Assignment
Will you quote precisely the lines that run from the top of the material below to the line containing "What will the", both ends included?

*** Begin section ***

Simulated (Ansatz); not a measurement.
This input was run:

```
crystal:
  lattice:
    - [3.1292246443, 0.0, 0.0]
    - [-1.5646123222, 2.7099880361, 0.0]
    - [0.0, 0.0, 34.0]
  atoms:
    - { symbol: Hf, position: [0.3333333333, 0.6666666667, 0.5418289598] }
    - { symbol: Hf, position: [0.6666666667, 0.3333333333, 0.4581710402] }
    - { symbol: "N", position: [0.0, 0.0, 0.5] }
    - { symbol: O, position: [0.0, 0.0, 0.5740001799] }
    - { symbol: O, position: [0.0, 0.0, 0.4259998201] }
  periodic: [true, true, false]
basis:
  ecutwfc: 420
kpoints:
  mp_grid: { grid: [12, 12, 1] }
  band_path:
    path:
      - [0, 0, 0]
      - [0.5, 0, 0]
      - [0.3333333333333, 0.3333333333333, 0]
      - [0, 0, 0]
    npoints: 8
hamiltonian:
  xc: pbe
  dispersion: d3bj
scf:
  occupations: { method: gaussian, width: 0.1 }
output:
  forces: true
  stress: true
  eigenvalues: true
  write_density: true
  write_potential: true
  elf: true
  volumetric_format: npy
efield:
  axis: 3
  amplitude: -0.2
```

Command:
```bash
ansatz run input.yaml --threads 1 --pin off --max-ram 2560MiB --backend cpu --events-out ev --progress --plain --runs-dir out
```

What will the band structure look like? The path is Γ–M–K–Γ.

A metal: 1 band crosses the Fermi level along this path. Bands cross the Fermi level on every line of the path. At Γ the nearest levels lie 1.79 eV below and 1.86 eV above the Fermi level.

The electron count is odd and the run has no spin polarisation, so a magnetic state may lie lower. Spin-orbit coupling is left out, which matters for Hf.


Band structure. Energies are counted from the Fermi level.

*** End section ***

Result
Simulated (Ansatz); not a measurement.
This input was run:

```
crystal:
  lattice:
    - [3.1292246443, 0.0, 0.0]
    - [-1.5646123222, 2.7099880361, 0.0]
    - [0.0, 0.0, 34.0]
  atoms:
    - { symbol: Hf, position: [0.3333333333, 0.6666666667, 0.5418289598] }
    - { symbol: Hf, position: [0.6666666667, 0.3333333333, 0.4581710402] }
    - { symbol: "N", position: [0.0, 0.0, 0.5] }
    - { symbol: O, position: [0.0, 0.0, 0.5740001799] }
    - { symbol: O, position: [0.0, 0.0, 0.4259998201] }
  periodic: [true, true, false]
basis:
  ecutwfc: 420
kpoints:
  mp_grid: { grid: [12, 12, 1] }
  band_path:
    path:
      - [0, 0, 0]
      - [0.5, 0, 0]
      - [0.3333333333333, 0.3333333333333, 0]
      - [0, 0, 0]
    npoints: 8
hamiltonian:
  xc: pbe
  dispersion: d3bj
scf:
  occupations: { method: gaussian, width: 0.1 }
output:
  forces: true
  stress: true
  eigenvalues: true
  write_density: true
  write_potential: true
  elf: true
  volumetric_format: npy
efield:
  axis: 3
  amplitude: -0.2
```

Command:
```bash
ansatz run input.yaml --threads 1 --pin off --max-ram 2560MiB --backend cpu --events-out ev --progress --plain --runs-dir out
```

What will the band structure look like? The path is Γ–M–K–Γ.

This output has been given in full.